* [Data excerpts]:
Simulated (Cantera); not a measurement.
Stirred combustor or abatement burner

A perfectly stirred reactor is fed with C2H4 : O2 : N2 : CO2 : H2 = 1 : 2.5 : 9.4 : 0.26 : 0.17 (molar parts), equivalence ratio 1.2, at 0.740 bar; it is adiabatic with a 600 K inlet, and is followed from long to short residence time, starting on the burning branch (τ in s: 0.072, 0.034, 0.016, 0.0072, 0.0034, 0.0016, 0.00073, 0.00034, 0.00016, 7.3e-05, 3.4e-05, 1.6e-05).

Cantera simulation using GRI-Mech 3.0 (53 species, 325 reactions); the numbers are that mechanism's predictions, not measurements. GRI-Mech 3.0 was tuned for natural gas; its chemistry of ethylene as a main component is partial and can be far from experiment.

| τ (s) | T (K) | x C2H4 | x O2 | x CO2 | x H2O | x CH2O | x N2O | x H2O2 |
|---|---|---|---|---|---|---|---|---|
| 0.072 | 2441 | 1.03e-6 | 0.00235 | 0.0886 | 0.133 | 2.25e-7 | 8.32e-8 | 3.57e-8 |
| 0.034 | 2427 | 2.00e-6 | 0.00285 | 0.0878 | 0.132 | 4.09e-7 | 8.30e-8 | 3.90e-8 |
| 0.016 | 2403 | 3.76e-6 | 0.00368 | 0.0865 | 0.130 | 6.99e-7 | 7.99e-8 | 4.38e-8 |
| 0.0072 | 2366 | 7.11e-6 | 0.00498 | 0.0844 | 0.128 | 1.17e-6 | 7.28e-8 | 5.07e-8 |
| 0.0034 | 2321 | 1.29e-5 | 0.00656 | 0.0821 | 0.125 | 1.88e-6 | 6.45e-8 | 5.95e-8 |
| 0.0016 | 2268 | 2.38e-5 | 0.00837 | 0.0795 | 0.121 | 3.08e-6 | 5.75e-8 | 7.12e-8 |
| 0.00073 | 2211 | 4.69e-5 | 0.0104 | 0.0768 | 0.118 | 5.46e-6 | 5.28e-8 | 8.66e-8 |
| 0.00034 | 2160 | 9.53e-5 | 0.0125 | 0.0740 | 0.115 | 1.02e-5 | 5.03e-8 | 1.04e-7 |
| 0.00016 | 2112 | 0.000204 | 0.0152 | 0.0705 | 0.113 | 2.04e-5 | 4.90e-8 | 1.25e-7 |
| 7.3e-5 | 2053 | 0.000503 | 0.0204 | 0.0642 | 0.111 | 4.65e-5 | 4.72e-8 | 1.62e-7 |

* [Work order]:
Reproduce verbatim the range of lines that opens the records and closes with the line containing "A perfectly stirred". Omit everything after it.

* [Problem solution]:
Simulated (Cantera); not a measurement.
Stirred combustor or abatement burner

A perfectly stirred reactor is fed with C2H4 : O2 : N2 : CO2 : H2 = 1 : 2.5 : 9.4 : 0.26 : 0.17 (molar parts), equivalence ratio 1.2, at 0.740 bar; it is adiabatic with a 600 K inlet, and is followed from long to short residence time, starting on the burning branch (τ in s: 0.072, 0.034, 0.016, 0.0072, 0.0034, 0.0016, 0.00073, 0.00034, 0.00016, 7.3e-05, 3.4e-05, 1.6e-05).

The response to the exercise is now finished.